Work instruction: Please repeat, from the entries that follow, the lines from the one containing "Mn₃Sb (Pm-3m); parallel moments." through the one containing "The source of" exactly, adding nothing.

Stored data:
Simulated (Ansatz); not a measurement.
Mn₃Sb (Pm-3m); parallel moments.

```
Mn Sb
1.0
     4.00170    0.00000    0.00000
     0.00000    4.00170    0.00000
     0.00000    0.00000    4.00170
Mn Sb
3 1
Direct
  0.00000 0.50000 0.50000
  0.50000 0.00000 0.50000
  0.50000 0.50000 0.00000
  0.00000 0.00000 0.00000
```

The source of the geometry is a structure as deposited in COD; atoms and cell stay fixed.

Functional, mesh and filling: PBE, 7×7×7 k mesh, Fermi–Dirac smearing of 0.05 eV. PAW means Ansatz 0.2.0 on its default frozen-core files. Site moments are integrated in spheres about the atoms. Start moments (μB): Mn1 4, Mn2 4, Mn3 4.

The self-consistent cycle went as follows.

Answer area:
Mn₃Sb (Pm-3m); parallel moments.

```
Mn Sb
1.0
     4.00170    0.00000    0.00000
     0.00000    4.00170    0.00000
     0.00000    0.00000    4.00170
Mn Sb
3 1
Direct
  0.00000 0.50000 0.50000
  0.50000 0.00000 0.50000
  0.50000 0.50000 0.00000
  0.00000 0.00000 0.00000
```

The source of the geometry is a structure as deposited in COD; atoms and cell stay fixed.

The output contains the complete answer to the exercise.